▬▬▬▬▬▬▬▬▬▬

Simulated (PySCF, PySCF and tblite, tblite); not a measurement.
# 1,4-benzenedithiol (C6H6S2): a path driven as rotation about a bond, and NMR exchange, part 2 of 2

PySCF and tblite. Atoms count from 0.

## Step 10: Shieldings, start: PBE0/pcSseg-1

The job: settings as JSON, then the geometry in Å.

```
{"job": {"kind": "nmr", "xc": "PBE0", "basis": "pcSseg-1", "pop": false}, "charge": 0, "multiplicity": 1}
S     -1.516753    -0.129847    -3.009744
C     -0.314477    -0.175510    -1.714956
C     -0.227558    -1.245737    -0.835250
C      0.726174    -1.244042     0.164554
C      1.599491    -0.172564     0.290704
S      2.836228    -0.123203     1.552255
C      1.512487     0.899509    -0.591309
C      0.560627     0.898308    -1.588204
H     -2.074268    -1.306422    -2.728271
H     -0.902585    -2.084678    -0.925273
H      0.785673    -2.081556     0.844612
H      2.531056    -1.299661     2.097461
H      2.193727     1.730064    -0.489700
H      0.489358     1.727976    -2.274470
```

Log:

▬▬▬▬▬▬▬▬▬▬

Retype exactly the lines from the first line of the records above through the line containing "## Step 10: Shieldings, start: PBE0/pcSseg-1", both included, and nothing else.

= ANSWER SECTION =
Simulated (PySCF, PySCF and tblite, tblite); not a measurement.
# 1,4-benzenedithiol (C6H6S2): a path driven as rotation about a bond, and NMR exchange, part 2 of 2

PySCF and tblite. Atoms count from 0.

## Step 10: Shieldings, start: PBE0/pcSseg-1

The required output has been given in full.